### TASK ITEM
For the entries below, print exactly the lines between the line holding "Two geometries of" and the line holding "the end point?", inclusive, and nothing else.

[GIVEN RECORDS]

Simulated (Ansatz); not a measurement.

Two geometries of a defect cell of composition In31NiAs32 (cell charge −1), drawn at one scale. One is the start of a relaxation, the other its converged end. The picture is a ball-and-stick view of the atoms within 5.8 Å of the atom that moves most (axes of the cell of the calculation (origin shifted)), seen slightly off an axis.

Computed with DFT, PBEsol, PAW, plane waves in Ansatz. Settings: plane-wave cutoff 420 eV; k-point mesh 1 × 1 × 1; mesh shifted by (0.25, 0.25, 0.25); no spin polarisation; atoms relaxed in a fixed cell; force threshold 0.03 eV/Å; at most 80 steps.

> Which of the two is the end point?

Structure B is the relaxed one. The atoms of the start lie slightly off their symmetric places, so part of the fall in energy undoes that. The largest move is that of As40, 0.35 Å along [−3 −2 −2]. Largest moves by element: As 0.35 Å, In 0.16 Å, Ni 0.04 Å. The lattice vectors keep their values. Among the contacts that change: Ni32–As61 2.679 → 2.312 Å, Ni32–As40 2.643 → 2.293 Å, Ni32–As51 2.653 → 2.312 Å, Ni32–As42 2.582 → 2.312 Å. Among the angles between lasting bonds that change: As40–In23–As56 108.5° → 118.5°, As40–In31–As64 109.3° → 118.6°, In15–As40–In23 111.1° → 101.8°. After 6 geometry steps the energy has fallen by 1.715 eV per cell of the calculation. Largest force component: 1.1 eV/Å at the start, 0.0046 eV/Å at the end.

[/GIVEN RECORDS]

### EXERCISE OUTPUT
Two geometries of a defect cell of composition In31NiAs32 (cell charge −1), drawn at one scale. One is the start of a relaxation, the other its converged end. The picture is a ball-and-stick view of the atoms within 5.8 Å of the atom that moves most (axes of the cell of the calculation (origin shifted)), seen slightly off an axis.

Computed with DFT, PBEsol, PAW, plane waves in Ansatz. Settings: plane-wave cutoff 420 eV; k-point mesh 1 × 1 × 1; mesh shifted by (0.25, 0.25, 0.25); no spin polarisation; atoms relaxed in a fixed cell; force threshold 0.03 eV/Å; at most 80 steps.

> Which of the two is the end point?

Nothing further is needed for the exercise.